### ACTION ITEM
All the records below must be returned exactly as they stand.

### THE DATA
--- START ---
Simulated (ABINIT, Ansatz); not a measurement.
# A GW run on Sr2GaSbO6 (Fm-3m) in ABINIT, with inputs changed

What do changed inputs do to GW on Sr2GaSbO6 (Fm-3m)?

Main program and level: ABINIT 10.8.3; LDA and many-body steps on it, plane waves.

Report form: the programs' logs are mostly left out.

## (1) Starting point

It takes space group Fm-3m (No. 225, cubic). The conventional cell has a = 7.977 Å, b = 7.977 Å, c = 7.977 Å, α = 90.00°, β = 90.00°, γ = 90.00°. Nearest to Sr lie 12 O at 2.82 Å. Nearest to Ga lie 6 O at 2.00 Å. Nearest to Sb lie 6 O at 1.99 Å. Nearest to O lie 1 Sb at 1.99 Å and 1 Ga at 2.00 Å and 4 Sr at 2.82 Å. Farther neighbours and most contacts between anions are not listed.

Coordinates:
--- END ---

### REPLY
Simulated (ABINIT, Ansatz); not a measurement.
# A GW run on Sr2GaSbO6 (Fm-3m) in ABINIT, with inputs changed

What do changed inputs do to GW on Sr2GaSbO6 (Fm-3m)?

Main program and level: ABINIT 10.8.3; LDA and many-body steps on it, plane waves.

Report form: the programs' logs are mostly left out.

## (1) Starting point

It takes space group Fm-3m (No. 225, cubic). The conventional cell has a = 7.977 Å, b = 7.977 Å, c = 7.977 Å, α = 90.00°, β = 90.00°, γ = 90.00°. Nearest to Sr lie 12 O at 2.82 Å. Nearest to Ga lie 6 O at 2.00 Å. Nearest to Sb lie 6 O at 1.99 Å. Nearest to O lie 1 Sb at 1.99 Å and 1 Ga at 2.00 Å and 4 Sr at 2.82 Å. Farther neighbours and most contacts between anions are not listed.

Coordinates:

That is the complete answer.